[WORK REQUEST]
Beginning with the first line of the data below, extract each line up to and including the one containing "Aim: change settings". Copy them exactly and add nothing.

Segment Open

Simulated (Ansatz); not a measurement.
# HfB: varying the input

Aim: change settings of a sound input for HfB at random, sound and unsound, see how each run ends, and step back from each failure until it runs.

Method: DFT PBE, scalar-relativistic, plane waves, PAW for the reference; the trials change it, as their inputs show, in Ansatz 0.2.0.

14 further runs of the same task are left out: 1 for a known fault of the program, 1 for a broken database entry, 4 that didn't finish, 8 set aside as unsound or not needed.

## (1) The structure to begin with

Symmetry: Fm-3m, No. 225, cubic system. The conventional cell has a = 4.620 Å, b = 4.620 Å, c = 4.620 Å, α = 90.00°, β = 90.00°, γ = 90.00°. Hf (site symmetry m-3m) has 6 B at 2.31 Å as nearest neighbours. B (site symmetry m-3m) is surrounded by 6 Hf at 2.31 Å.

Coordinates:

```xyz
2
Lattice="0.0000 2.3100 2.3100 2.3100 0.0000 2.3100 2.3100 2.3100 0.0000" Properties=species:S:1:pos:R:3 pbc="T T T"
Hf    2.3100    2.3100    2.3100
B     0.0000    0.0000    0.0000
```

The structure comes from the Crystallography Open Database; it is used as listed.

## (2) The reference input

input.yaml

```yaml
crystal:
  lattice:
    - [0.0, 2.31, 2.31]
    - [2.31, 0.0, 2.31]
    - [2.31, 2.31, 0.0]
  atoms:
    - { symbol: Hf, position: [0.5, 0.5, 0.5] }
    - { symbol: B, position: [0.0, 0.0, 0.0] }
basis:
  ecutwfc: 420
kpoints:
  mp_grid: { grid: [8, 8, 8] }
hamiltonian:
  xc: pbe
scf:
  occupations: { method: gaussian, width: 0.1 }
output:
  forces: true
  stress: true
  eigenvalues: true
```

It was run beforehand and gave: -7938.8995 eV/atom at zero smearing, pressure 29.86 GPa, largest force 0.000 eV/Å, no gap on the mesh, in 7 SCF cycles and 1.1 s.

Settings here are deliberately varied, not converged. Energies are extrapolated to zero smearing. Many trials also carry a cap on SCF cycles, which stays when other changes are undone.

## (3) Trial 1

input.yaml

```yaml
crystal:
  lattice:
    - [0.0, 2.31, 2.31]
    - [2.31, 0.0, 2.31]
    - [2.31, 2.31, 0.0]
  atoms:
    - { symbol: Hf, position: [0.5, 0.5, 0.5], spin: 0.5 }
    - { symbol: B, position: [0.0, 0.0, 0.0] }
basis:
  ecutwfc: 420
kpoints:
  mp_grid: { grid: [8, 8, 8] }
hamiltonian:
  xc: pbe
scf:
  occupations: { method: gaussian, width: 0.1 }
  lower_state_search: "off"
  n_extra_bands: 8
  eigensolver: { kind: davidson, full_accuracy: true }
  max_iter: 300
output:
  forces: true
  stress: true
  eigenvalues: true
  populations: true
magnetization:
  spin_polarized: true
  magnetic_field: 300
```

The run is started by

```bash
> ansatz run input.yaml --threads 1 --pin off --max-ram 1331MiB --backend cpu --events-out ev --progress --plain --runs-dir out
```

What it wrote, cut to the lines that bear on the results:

Segment Closed

[ANSWER SECTION]
Simulated (Ansatz); not a measurement.
# HfB: varying the input

Aim: change settings of a sound input for HfB at random, sound and unsound, see how each run ends, and step back from each failure until it runs.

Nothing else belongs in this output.